··· Entries shown

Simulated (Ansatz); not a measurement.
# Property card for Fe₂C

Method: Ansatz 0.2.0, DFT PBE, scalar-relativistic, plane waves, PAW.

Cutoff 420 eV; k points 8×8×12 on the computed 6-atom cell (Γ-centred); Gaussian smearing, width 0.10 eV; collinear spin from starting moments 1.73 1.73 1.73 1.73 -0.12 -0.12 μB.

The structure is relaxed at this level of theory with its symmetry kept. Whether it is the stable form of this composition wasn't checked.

······

## Work request
The entries above are to be output exactly as they appear.

## Exercise result
Simulated (Ansatz); not a measurement.
# Property card for Fe₂C

Method: Ansatz 0.2.0, DFT PBE, scalar-relativistic, plane waves, PAW.

Cutoff 420 eV; k points 8×8×12 on the computed 6-atom cell (Γ-centred); Gaussian smearing, width 0.10 eV; collinear spin from starting moments 1.73 1.73 1.73 1.73 -0.12 -0.12 μB.

The structure is relaxed at this level of theory with its symmetry kept. Whether it is the stable form of this composition wasn't checked.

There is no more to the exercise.